BRIEF: Each line of the material, from the first through the one containing "Levels of theory: DFT, PBE, all-electron", is to be written out exactly.

DATASET:
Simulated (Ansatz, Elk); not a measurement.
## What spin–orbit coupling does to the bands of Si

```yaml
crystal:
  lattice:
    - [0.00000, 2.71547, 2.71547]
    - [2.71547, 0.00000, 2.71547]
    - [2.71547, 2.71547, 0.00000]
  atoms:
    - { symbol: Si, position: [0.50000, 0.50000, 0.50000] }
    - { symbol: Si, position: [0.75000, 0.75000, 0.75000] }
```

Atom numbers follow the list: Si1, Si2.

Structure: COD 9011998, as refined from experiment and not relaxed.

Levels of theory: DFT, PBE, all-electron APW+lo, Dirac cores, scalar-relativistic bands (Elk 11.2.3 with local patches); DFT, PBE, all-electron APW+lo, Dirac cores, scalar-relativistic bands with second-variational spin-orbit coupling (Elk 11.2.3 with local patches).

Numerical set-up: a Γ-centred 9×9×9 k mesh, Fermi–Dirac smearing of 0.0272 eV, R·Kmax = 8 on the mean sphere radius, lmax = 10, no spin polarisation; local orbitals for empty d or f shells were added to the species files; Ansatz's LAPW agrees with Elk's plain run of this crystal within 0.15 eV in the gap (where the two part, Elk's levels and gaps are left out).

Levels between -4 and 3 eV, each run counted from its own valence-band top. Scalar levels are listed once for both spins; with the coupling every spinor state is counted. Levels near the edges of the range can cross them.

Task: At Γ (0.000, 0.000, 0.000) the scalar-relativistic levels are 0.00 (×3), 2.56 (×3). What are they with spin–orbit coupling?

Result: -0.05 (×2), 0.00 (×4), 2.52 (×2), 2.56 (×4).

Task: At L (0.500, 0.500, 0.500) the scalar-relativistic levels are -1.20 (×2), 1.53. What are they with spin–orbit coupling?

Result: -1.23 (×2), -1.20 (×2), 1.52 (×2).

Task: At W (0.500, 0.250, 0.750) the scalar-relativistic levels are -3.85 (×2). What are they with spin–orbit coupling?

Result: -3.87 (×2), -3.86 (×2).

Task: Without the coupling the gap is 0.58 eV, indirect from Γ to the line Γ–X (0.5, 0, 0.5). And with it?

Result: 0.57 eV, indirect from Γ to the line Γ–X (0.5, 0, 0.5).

ANSWER AREA:
Simulated (Ansatz, Elk); not a measurement.
## What spin–orbit coupling does to the bands of Si

```yaml
crystal:
  lattice:
    - [0.00000, 2.71547, 2.71547]
    - [2.71547, 0.00000, 2.71547]
    - [2.71547, 2.71547, 0.00000]
  atoms:
    - { symbol: Si, position: [0.50000, 0.50000, 0.50000] }
    - { symbol: Si, position: [0.75000, 0.75000, 0.75000] }
```

Atom numbers follow the list: Si1, Si2.

Structure: COD 9011998, as refined from experiment and not relaxed.

Levels of theory: DFT, PBE, all-electron APW+lo, Dirac cores, scalar-relativistic bands (Elk 11.2.3 with local patches); DFT, PBE, all-electron APW+lo, Dirac cores, scalar-relativistic bands with second-variational spin-orbit coupling (Elk 11.2.3 with local patches).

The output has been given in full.